This exercise calls for the line with "Potentials: the later", the line with "Ansatz is a plane-wave DFT program.", and all lines between them in the material below, output exactly and with no other lines.

● ● ● ● ● ● ●
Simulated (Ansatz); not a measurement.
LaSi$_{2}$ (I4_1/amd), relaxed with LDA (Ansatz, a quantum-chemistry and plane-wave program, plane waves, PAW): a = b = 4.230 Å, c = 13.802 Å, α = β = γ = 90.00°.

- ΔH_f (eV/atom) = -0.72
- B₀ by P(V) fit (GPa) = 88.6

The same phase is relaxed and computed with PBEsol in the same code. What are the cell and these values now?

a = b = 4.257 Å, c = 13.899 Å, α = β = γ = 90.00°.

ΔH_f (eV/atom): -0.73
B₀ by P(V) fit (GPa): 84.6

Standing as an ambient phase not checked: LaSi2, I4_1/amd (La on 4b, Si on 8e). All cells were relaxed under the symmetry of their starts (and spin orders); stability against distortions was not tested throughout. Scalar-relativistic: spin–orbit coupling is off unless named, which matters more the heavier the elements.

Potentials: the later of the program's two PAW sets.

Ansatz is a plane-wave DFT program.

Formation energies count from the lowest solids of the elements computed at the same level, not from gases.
● ● ● ● ● ● ●

Your solution:
Potentials: the later of the program's two PAW sets.

Ansatz is a plane-wave DFT program.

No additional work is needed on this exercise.